[ASSIGNED TASK]: Repeat the records below exactly, beginning at the first line and finishing with the line that contains "Atoms count from 1 in the order of the input.".

[SOURCE MATERIAL]:
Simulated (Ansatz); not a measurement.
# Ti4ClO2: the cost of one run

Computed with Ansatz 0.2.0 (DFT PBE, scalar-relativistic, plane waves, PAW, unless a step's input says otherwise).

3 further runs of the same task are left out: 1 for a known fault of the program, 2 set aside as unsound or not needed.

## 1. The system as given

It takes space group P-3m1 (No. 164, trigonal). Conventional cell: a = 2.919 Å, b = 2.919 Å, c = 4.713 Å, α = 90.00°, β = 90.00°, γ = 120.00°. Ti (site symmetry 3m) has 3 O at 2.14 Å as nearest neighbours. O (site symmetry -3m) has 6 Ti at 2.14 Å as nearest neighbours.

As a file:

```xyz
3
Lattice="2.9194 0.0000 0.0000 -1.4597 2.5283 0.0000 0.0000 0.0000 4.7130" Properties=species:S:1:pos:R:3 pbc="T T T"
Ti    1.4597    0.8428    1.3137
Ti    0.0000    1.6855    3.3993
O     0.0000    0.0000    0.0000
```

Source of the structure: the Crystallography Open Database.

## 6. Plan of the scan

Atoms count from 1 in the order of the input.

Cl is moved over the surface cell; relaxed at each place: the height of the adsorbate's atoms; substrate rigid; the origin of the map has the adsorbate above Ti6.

[WORKED SOLUTION]:
Simulated (Ansatz); not a measurement.
# Ti4ClO2: the cost of one run

Computed with Ansatz 0.2.0 (DFT PBE, scalar-relativistic, plane waves, PAW, unless a step's input says otherwise).

3 further runs of the same task are left out: 1 for a known fault of the program, 2 set aside as unsound or not needed.

## 1. The system as given

It takes space group P-3m1 (No. 164, trigonal). Conventional cell: a = 2.919 Å, b = 2.919 Å, c = 4.713 Å, α = 90.00°, β = 90.00°, γ = 120.00°. Ti (site symmetry 3m) has 3 O at 2.14 Å as nearest neighbours. O (site symmetry -3m) has 6 Ti at 2.14 Å as nearest neighbours.

As a file:

```xyz
3
Lattice="2.9194 0.0000 0.0000 -1.4597 2.5283 0.0000 0.0000 0.0000 4.7130" Properties=species:S:1:pos:R:3 pbc="T T T"
Ti    1.4597    0.8428    1.3137
Ti    0.0000    1.6855    3.3993
O     0.0000    0.0000    0.0000
```

Source of the structure: the Crystallography Open Database.

## 6. Plan of the scan

Atoms count from 1 in the order of the input.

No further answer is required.